▶ **Assignment**
Repeat each line of the data exactly as written.

▶ **Dataset entries**
• • • •

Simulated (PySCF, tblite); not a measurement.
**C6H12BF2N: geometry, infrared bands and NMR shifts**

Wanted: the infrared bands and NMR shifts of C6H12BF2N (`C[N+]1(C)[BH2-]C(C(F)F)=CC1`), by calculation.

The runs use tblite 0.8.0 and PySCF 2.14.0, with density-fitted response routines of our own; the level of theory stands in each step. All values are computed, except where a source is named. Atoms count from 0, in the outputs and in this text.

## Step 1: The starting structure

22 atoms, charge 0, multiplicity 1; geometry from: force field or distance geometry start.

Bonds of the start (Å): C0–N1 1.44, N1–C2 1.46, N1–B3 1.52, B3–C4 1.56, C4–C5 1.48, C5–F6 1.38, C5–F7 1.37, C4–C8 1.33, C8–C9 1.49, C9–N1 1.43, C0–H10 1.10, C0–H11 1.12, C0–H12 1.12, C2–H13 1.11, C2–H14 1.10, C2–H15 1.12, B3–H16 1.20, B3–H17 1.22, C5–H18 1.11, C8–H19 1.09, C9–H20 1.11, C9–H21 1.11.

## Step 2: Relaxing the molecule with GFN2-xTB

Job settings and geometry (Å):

• • • •

▶ **Reply**
Simulated (PySCF, tblite); not a measurement.
**C6H12BF2N: geometry, infrared bands and NMR shifts**

Wanted: the infrared bands and NMR shifts of C6H12BF2N (`C[N+]1(C)[BH2-]C(C(F)F)=CC1`), by calculation.

The runs use tblite 0.8.0 and PySCF 2.14.0, with density-fitted response routines of our own; the level of theory stands in each step. All values are computed, except where a source is named. Atoms count from 0, in the outputs and in this text.

## Step 1: The starting structure

22 atoms, charge 0, multiplicity 1; geometry from: force field or distance geometry start.

Bonds of the start (Å): C0–N1 1.44, N1–C2 1.46, N1–B3 1.52, B3–C4 1.56, C4–C5 1.48, C5–F6 1.38, C5–F7 1.37, C4–C8 1.33, C8–C9 1.49, C9–N1 1.43, C0–H10 1.10, C0–H11 1.12, C0–H12 1.12, C2–H13 1.11, C2–H14 1.10, C2–H15 1.12, B3–H16 1.20, B3–H17 1.22, C5–H18 1.11, C8–H19 1.09, C9–H20 1.11, C9–H21 1.11.

## Step 2: Relaxing the molecule with GFN2-xTB

Job settings and geometry (Å):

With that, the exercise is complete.